• [Exercise]: Set down, exactly, every line from the top of the listing through the one holding "The signs are".

..........
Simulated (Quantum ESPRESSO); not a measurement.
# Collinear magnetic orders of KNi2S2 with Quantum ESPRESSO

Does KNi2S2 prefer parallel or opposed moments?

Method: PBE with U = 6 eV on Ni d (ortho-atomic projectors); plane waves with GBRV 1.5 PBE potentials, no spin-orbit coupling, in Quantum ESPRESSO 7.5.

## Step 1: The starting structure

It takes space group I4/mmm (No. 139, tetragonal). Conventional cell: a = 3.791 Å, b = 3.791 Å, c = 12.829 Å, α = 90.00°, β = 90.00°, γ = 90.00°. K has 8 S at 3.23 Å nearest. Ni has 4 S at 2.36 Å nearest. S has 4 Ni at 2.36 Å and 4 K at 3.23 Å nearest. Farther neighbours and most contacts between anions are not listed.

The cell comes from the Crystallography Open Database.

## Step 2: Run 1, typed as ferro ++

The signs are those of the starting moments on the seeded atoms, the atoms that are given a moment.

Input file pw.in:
..........

• [Exercise answer]:
Simulated (Quantum ESPRESSO); not a measurement.
# Collinear magnetic orders of KNi2S2 with Quantum ESPRESSO

Does KNi2S2 prefer parallel or opposed moments?

Method: PBE with U = 6 eV on Ni d (ortho-atomic projectors); plane waves with GBRV 1.5 PBE potentials, no spin-orbit coupling, in Quantum ESPRESSO 7.5.

## Step 1: The starting structure

It takes space group I4/mmm (No. 139, tetragonal). Conventional cell: a = 3.791 Å, b = 3.791 Å, c = 12.829 Å, α = 90.00°, β = 90.00°, γ = 90.00°. K has 8 S at 3.23 Å nearest. Ni has 4 S at 2.36 Å nearest. S has 4 Ni at 2.36 Å and 4 K at 3.23 Å nearest. Farther neighbours and most contacts between anions are not listed.

The cell comes from the Crystallography Open Database.

## Step 2: Run 1, typed as ferro ++

The signs are those of the starting moments on the seeded atoms, the atoms that are given a moment.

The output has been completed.